WORK ORDER.
From the first line of the records through the line containing "0.00 | -0.04 |", retype every line exactly and nothing else.

DATASET EXCERPTS.
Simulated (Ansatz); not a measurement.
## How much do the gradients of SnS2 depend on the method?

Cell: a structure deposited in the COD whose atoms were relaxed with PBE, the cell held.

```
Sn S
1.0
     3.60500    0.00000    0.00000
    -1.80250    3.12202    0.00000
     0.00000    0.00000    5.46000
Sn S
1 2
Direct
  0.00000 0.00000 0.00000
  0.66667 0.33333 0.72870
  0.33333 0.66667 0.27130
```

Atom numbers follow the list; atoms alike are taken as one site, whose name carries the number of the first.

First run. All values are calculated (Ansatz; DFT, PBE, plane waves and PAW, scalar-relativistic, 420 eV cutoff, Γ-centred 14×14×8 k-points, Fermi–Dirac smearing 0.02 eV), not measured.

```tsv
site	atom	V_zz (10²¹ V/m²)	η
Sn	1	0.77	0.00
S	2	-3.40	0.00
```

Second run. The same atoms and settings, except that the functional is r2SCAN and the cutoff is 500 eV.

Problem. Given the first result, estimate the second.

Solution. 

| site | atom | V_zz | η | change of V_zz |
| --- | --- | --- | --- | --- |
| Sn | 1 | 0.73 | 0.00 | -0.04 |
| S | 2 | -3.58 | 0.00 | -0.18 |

ANSWER BOX.
Simulated (Ansatz); not a measurement.
## How much do the gradients of SnS2 depend on the method?

Cell: a structure deposited in the COD whose atoms were relaxed with PBE, the cell held.

```
Sn S
1.0
     3.60500    0.00000    0.00000
    -1.80250    3.12202    0.00000
     0.00000    0.00000    5.46000
Sn S
1 2
Direct
  0.00000 0.00000 0.00000
  0.66667 0.33333 0.72870
  0.33333 0.66667 0.27130
```

Atom numbers follow the list; atoms alike are taken as one site, whose name carries the number of the first.

First run. All values are calculated (Ansatz; DFT, PBE, plane waves and PAW, scalar-relativistic, 420 eV cutoff, Γ-centred 14×14×8 k-points, Fermi–Dirac smearing 0.02 eV), not measured.

```tsv
site	atom	V_zz (10²¹ V/m²)	η
Sn	1	0.77	0.00
S	2	-3.40	0.00
```

Second run. The same atoms and settings, except that the functional is r2SCAN and the cutoff is 500 eV.

Problem. Given the first result, estimate the second.

Solution. 

| site | atom | V_zz | η | change of V_zz |
| --- | --- | --- | --- | --- |
| Sn | 1 | 0.73 | 0.00 | -0.04 |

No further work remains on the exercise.